Data supplied Block Start

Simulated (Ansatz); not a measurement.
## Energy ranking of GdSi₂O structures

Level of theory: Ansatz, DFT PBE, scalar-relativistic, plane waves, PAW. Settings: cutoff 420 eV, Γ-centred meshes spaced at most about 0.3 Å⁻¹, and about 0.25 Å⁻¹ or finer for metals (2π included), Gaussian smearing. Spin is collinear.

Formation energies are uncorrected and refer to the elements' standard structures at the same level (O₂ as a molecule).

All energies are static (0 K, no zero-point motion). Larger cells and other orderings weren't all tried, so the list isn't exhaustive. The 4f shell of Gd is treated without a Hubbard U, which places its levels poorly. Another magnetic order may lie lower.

Data supplied Block End

### Work item:
Word for word, copy the material above.

### Worked solution:
Simulated (Ansatz); not a measurement.
## Energy ranking of GdSi₂O structures

Level of theory: Ansatz, DFT PBE, scalar-relativistic, plane waves, PAW. Settings: cutoff 420 eV, Γ-centred meshes spaced at most about 0.3 Å⁻¹, and about 0.25 Å⁻¹ or finer for metals (2π included), Gaussian smearing. Spin is collinear.

Formation energies are uncorrected and refer to the elements' standard structures at the same level (O₂ as a molecule).

All energies are static (0 K, no zero-point motion). Larger cells and other orderings weren't all tried, so the list isn't exhaustive. The 4f shell of Gd is treated without a Hubbard U, which places its levels poorly. Another magnetic order may lie lower.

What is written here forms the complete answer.